=-=-=-=-=

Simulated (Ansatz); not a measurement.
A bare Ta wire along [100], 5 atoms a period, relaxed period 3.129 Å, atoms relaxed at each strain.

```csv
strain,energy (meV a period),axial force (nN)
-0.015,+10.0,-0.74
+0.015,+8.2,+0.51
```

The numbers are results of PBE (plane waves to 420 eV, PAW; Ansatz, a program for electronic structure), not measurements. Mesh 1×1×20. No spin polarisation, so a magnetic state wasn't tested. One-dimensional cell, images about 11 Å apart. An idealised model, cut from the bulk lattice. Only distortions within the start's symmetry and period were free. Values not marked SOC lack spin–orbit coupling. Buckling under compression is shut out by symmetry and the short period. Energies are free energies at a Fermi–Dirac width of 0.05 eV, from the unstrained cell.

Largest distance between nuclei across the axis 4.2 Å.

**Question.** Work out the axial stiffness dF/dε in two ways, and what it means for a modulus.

=-=-=-=-=

Assignment: Lines from the start of the material above through the line containing "Largest distance between" are to be duplicated exactly, and only those.

Exercise answer:
Simulated (Ansatz); not a measurement.
A bare Ta wire along [100], 5 atoms a period, relaxed period 3.129 Å, atoms relaxed at each strain.

```csv
strain,energy (meV a period),axial force (nN)
-0.015,+10.0,-0.74
+0.015,+8.2,+0.51
```

The numbers are results of PBE (plane waves to 420 eV, PAW; Ansatz, a program for electronic structure), not measurements. Mesh 1×1×20. No spin polarisation, so a magnetic state wasn't tested. One-dimensional cell, images about 11 Å apart. An idealised model, cut from the bulk lattice. Only distortions within the start's symmetry and period were free. Values not marked SOC lack spin–orbit coupling. Buckling under compression is shut out by symmetry and the short period. Energies are free energies at a Fermi–Dirac width of 0.05 eV, from the unstrained cell.

Largest distance between nuclei across the axis 4.2 Å.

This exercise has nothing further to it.